ENTRIES SUPPLIED:

┌────────

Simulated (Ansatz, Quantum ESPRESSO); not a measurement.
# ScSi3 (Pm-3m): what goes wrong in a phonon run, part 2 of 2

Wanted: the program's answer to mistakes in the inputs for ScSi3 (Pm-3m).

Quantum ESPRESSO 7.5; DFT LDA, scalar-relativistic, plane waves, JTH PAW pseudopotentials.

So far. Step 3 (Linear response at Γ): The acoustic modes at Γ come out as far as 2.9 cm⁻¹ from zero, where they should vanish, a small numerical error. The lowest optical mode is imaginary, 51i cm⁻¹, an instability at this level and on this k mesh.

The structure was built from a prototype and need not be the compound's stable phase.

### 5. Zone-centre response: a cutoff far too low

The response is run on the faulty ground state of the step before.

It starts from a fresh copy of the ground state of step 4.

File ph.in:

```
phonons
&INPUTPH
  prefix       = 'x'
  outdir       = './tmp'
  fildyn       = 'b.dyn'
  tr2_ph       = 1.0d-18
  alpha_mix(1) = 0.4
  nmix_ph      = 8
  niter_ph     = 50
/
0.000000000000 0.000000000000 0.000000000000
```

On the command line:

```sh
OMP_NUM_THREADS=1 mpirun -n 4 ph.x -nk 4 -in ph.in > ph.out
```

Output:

└────────

WORK ORDER: Exactly as given, please retype all the entries.

RESPONSE AREA:
Simulated (Ansatz, Quantum ESPRESSO); not a measurement.
# ScSi3 (Pm-3m): what goes wrong in a phonon run, part 2 of 2

Wanted: the program's answer to mistakes in the inputs for ScSi3 (Pm-3m).

Quantum ESPRESSO 7.5; DFT LDA, scalar-relativistic, plane waves, JTH PAW pseudopotentials.

So far. Step 3 (Linear response at Γ): The acoustic modes at Γ come out as far as 2.9 cm⁻¹ from zero, where they should vanish, a small numerical error. The lowest optical mode is imaginary, 51i cm⁻¹, an instability at this level and on this k mesh.

The structure was built from a prototype and need not be the compound's stable phase.

### 5. Zone-centre response: a cutoff far too low

The response is run on the faulty ground state of the step before.

It starts from a fresh copy of the ground state of step 4.

File ph.in:

```
phonons
&INPUTPH
  prefix       = 'x'
  outdir       = './tmp'
  fildyn       = 'b.dyn'
  tr2_ph       = 1.0d-18
  alpha_mix(1) = 0.4
  nmix_ph      = 8
  niter_ph     = 50
/
0.000000000000 0.000000000000 0.000000000000
```

On the command line:

```sh
OMP_NUM_THREADS=1 mpirun -n 4 ph.x -nk 4 -in ph.in > ph.out
```

Output:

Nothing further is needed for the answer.